===== GIVEN DATA =====
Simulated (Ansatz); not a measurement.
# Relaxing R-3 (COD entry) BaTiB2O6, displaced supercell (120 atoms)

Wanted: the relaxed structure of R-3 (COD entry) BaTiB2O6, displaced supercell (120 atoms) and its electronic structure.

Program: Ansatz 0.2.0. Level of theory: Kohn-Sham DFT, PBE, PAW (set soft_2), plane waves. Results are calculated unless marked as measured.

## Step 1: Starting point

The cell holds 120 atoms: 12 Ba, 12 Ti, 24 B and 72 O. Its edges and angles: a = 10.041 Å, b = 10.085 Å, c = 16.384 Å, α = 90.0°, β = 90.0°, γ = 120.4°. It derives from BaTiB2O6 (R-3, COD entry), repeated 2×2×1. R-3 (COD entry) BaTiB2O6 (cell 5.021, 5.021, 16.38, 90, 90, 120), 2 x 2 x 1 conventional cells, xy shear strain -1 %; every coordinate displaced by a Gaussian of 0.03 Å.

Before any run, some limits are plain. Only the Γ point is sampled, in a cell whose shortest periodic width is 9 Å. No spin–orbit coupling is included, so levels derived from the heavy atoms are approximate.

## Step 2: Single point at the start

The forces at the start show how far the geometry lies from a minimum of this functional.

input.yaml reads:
=====

WORK REQUEST >> Give back, exactly as written, the stretch from the line with "Before any run, some" through the line with "## Step 2: Single point at the start", and no other lines from the records above.

EXERCISE OUTPUT >>
Before any run, some limits are plain. Only the Γ point is sampled, in a cell whose shortest periodic width is 9 Å. No spin–orbit coupling is included, so levels derived from the heavy atoms are approximate.

## Step 2: Single point at the start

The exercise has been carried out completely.